++++ Supplied data

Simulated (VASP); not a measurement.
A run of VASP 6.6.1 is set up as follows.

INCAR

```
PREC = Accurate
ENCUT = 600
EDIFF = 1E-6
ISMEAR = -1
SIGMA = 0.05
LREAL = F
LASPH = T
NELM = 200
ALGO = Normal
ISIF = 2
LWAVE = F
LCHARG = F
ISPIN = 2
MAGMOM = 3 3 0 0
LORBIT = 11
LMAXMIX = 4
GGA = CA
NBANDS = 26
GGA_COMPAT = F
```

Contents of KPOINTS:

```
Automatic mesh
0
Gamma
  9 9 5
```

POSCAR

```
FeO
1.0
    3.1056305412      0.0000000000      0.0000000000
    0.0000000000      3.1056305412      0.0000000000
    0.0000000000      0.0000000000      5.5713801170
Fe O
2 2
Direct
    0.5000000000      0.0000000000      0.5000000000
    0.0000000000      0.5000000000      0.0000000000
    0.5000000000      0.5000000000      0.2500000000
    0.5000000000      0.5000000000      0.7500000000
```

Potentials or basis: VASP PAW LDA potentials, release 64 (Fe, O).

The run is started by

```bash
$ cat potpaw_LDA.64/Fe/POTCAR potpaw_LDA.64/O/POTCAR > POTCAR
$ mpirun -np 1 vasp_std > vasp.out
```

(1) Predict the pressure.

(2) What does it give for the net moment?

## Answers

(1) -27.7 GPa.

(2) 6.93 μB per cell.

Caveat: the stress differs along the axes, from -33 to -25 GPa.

++++++++

■ **Action item**
Beginning of the records through the line with "(2) 6.93 μB per cell.": return that span exactly and stop there.

■ **Written reply**
Simulated (VASP); not a measurement.
A run of VASP 6.6.1 is set up as follows.

INCAR

```
PREC = Accurate
ENCUT = 600
EDIFF = 1E-6
ISMEAR = -1
SIGMA = 0.05
LREAL = F
LASPH = T
NELM = 200
ALGO = Normal
ISIF = 2
LWAVE = F
LCHARG = F
ISPIN = 2
MAGMOM = 3 3 0 0
LORBIT = 11
LMAXMIX = 4
GGA = CA
NBANDS = 26
GGA_COMPAT = F
```

Contents of KPOINTS:

```
Automatic mesh
0
Gamma
  9 9 5
```

POSCAR

```
FeO
1.0
    3.1056305412      0.0000000000      0.0000000000
    0.0000000000      3.1056305412      0.0000000000
    0.0000000000      0.0000000000      5.5713801170
Fe O
2 2
Direct
    0.5000000000      0.0000000000      0.5000000000
    0.0000000000      0.5000000000      0.0000000000
    0.5000000000      0.5000000000      0.2500000000
    0.5000000000      0.5000000000      0.7500000000
```

Potentials or basis: VASP PAW LDA potentials, release 64 (Fe, O).

The run is started by

```bash
$ cat potpaw_LDA.64/Fe/POTCAR potpaw_LDA.64/O/POTCAR > POTCAR
$ mpirun -np 1 vasp_std > vasp.out
```

(1) Predict the pressure.

(2) What does it give for the net moment?

## Answers

(1) -27.7 GPa.

(2) 6.93 μB per cell.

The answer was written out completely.